Provided data:
________

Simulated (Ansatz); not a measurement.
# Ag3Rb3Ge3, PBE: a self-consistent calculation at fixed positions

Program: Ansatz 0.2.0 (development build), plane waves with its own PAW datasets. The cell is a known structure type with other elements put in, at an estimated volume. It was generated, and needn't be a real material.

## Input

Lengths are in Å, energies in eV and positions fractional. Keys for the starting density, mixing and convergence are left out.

________

Required action:
Reproduce each line of the material above precisely.

Task solution:
Simulated (Ansatz); not a measurement.
# Ag3Rb3Ge3, PBE: a self-consistent calculation at fixed positions

Program: Ansatz 0.2.0 (development build), plane waves with its own PAW datasets. The cell is a known structure type with other elements put in, at an estimated volume. It was generated, and needn't be a real material.

## Input

Lengths are in Å, energies in eV and positions fractional. Keys for the starting density, mixing and convergence are left out.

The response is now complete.